◆ **Exercise**
Restate verbatim the span of lines below between the line with "Ti atom 1**" and the line with "This attempt departs", including those two lines, and only that span.

Extracted material START

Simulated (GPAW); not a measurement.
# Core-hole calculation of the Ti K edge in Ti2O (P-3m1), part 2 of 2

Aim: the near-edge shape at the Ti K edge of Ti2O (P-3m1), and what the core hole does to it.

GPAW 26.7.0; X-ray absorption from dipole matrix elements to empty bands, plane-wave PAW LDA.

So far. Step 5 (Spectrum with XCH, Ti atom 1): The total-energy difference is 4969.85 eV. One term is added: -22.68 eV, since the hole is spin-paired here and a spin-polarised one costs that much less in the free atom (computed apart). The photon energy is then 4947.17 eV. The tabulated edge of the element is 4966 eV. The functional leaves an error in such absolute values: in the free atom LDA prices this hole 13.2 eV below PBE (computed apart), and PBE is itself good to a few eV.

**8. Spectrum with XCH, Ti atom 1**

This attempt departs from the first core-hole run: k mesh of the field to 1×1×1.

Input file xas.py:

Extracted material END

◆ **Answer space**
**8. Spectrum with XCH, Ti atom 1**

This attempt departs from the first core-hole run: k mesh of the field to 1×1×1.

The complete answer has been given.